----- Listed records

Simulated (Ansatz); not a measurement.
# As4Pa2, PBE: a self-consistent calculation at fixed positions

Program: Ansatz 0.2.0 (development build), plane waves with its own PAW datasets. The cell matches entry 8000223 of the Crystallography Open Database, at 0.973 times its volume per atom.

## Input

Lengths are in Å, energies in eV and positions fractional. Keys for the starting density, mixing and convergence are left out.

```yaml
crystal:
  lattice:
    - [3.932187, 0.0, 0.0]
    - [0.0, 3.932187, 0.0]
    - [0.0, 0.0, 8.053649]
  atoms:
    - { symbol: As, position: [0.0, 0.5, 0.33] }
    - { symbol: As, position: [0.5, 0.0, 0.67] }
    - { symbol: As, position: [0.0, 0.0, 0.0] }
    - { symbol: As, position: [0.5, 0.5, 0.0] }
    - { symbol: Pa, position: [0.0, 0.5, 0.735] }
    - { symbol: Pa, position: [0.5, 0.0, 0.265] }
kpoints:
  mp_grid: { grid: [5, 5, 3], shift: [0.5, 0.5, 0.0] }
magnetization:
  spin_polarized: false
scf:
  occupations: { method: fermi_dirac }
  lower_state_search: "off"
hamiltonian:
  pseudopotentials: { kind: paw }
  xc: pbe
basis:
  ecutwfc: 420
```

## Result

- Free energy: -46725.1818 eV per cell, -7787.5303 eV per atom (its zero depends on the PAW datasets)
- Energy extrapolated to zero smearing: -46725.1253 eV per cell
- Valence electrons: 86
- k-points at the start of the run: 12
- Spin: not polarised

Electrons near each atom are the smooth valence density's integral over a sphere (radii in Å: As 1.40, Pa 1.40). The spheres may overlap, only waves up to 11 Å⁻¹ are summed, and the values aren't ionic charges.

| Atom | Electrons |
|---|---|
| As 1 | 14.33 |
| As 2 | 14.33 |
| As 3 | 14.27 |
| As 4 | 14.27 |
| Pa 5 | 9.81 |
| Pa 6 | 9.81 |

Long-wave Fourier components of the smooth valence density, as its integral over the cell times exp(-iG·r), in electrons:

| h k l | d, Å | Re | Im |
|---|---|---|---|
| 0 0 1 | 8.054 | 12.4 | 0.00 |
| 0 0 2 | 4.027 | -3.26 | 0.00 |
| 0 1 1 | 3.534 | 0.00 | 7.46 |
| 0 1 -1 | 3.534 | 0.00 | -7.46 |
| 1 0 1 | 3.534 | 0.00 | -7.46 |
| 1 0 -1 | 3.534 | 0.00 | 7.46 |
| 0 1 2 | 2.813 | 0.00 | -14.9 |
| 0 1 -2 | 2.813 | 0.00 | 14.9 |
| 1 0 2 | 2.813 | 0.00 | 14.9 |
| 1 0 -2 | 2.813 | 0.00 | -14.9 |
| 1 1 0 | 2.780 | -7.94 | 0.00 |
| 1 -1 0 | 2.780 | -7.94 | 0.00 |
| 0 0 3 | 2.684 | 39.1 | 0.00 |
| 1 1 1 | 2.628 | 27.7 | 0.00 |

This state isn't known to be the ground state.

----------

**Work item:**
Within the material above, the line with "-1 | 3.534 | 0.00 | -7.46 |" opens the range and the line with "27.7 | 0.00 |" closes it; reproduce that range word for word.

**Written answer:**
| 0 1 -1 | 3.534 | 0.00 | -7.46 |
| 1 0 1 | 3.534 | 0.00 | -7.46 |
| 1 0 -1 | 3.534 | 0.00 | 7.46 |
| 0 1 2 | 2.813 | 0.00 | -14.9 |
| 0 1 -2 | 2.813 | 0.00 | 14.9 |
| 1 0 2 | 2.813 | 0.00 | 14.9 |
| 1 0 -2 | 2.813 | 0.00 | -14.9 |
| 1 1 0 | 2.780 | -7.94 | 0.00 |
| 1 -1 0 | 2.780 | -7.94 | 0.00 |
| 0 0 3 | 2.684 | 39.1 | 0.00 |
| 1 1 1 | 2.628 | 27.7 | 0.00 |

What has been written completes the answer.